* [Work instruction] What you return should be the lines from the first line of the records below through the line holding "Isolated molecules relaxed", unchanged.

================

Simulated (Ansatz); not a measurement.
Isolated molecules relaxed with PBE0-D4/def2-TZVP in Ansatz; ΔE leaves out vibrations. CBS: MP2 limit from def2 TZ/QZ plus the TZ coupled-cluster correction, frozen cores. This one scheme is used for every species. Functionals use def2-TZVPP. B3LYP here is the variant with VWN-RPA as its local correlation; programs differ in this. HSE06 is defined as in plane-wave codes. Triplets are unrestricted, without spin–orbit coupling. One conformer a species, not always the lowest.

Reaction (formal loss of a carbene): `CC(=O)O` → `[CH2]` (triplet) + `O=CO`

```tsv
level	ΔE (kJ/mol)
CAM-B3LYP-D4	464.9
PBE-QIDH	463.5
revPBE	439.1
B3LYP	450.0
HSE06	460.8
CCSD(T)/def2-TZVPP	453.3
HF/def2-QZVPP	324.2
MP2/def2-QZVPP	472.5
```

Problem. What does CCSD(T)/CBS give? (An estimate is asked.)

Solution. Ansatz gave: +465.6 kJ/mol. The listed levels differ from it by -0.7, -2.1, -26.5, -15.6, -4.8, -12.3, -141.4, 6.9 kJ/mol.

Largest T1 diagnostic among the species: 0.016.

================

* [Exercise result]
Simulated (Ansatz); not a measurement.
Isolated molecules relaxed with PBE0-D4/def2-TZVP in Ansatz; ΔE leaves out vibrations. CBS: MP2 limit from def2 TZ/QZ plus the TZ coupled-cluster correction, frozen cores. This one scheme is used for every species. Functionals use def2-TZVPP. B3LYP here is the variant with VWN-RPA as its local correlation; programs differ in this. HSE06 is defined as in plane-wave codes. Triplets are unrestricted, without spin–orbit coupling. One conformer a species, not always the lowest.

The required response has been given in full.